**Given information:**
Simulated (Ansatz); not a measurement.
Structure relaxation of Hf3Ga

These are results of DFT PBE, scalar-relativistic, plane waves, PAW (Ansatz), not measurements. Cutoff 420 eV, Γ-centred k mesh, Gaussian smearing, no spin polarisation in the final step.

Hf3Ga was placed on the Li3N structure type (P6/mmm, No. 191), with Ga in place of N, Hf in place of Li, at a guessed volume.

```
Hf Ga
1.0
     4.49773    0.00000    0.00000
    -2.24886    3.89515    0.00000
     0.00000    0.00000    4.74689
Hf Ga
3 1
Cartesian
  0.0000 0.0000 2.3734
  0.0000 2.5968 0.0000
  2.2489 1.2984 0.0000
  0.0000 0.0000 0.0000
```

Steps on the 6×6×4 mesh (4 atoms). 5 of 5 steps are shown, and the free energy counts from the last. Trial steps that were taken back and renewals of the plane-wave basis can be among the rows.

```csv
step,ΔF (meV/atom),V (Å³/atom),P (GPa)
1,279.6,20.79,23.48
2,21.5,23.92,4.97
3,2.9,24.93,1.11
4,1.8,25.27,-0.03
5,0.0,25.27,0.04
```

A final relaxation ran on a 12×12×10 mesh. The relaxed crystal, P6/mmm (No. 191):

**Task item:**
Begin at the first line of the records above and restate each line word for word, stopping after the line with "These are results".

**Exercise answer:**
Simulated (Ansatz); not a measurement.
Structure relaxation of Hf3Ga

These are results of DFT PBE, scalar-relativistic, plane waves, PAW (Ansatz), not measurements. Cutoff 420 eV, Γ-centred k mesh, Gaussian smearing, no spin polarisation in the final step.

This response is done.